----------------------------------------

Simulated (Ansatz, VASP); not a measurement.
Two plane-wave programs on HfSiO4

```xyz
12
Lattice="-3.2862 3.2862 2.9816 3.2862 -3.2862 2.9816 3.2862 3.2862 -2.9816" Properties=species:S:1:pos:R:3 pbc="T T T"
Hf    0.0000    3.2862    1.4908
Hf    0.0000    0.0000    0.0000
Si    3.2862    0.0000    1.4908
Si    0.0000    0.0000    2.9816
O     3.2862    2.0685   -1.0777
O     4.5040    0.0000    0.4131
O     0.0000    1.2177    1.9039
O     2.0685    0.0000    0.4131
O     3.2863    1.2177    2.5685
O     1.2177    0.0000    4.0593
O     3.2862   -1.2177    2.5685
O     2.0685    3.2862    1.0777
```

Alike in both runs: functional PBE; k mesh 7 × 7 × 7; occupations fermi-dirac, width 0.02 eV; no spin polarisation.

----------------------------------------

Task item = Print out all the entries precisely as written.

Worked solution =
Simulated (Ansatz, VASP); not a measurement.
Two plane-wave programs on HfSiO4

```xyz
12
Lattice="-3.2862 3.2862 2.9816 3.2862 -3.2862 2.9816 3.2862 3.2862 -2.9816" Properties=species:S:1:pos:R:3 pbc="T T T"
Hf    0.0000    3.2862    1.4908
Hf    0.0000    0.0000    0.0000
Si    3.2862    0.0000    1.4908
Si    0.0000    0.0000    2.9816
O     3.2862    2.0685   -1.0777
O     4.5040    0.0000    0.4131
O     0.0000    1.2177    1.9039
O     2.0685    0.0000    0.4131
O     3.2863    1.2177    2.5685
O     1.2177    0.0000    4.0593
O     3.2862   -1.2177    2.5685
O     2.0685    3.2862    1.0777
```

Alike in both runs: functional PBE; k mesh 7 × 7 × 7; occupations fermi-dirac, width 0.02 eV; no spin polarisation.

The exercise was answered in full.